_____
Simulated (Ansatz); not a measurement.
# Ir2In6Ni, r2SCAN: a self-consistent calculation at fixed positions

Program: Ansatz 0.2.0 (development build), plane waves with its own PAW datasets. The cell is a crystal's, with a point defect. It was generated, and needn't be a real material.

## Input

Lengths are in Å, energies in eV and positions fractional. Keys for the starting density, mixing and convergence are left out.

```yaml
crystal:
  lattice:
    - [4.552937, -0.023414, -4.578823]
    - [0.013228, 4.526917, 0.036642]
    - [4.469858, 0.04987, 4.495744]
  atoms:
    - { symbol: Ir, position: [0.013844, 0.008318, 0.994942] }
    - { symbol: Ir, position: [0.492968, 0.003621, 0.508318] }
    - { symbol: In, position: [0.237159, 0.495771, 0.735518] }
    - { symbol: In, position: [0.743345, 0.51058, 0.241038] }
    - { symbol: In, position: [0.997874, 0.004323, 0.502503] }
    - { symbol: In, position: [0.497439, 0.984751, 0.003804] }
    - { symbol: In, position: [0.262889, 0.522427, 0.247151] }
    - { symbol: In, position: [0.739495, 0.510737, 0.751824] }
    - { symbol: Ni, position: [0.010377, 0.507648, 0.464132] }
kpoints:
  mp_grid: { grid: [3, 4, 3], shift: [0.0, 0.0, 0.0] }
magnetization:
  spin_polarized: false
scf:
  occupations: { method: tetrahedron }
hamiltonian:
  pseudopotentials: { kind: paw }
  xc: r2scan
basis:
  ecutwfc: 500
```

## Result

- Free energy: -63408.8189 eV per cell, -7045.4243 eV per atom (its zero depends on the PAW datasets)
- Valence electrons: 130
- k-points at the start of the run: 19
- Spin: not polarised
_____

• [Required action]: The expected result is every record above, duplicated exactly.

• [Response area]:
Simulated (Ansatz); not a measurement.
# Ir2In6Ni, r2SCAN: a self-consistent calculation at fixed positions

Program: Ansatz 0.2.0 (development build), plane waves with its own PAW datasets. The cell is a crystal's, with a point defect. It was generated, and needn't be a real material.

## Input

Lengths are in Å, energies in eV and positions fractional. Keys for the starting density, mixing and convergence are left out.

```yaml
crystal:
  lattice:
    - [4.552937, -0.023414, -4.578823]
    - [0.013228, 4.526917, 0.036642]
    - [4.469858, 0.04987, 4.495744]
  atoms:
    - { symbol: Ir, position: [0.013844, 0.008318, 0.994942] }
    - { symbol: Ir, position: [0.492968, 0.003621, 0.508318] }
    - { symbol: In, position: [0.237159, 0.495771, 0.735518] }
    - { symbol: In, position: [0.743345, 0.51058, 0.241038] }
    - { symbol: In, position: [0.997874, 0.004323, 0.502503] }
    - { symbol: In, position: [0.497439, 0.984751, 0.003804] }
    - { symbol: In, position: [0.262889, 0.522427, 0.247151] }
    - { symbol: In, position: [0.739495, 0.510737, 0.751824] }
    - { symbol: Ni, position: [0.010377, 0.507648, 0.464132] }
kpoints:
  mp_grid: { grid: [3, 4, 3], shift: [0.0, 0.0, 0.0] }
magnetization:
  spin_polarized: false
scf:
  occupations: { method: tetrahedron }
hamiltonian:
  pseudopotentials: { kind: paw }
  xc: r2scan
basis:
  ecutwfc: 500
```

## Result

- Free energy: -63408.8189 eV per cell, -7045.4243 eV per atom (its zero depends on the PAW datasets)
- Valence electrons: 130
- k-points at the start of the run: 19
- Spin: not polarised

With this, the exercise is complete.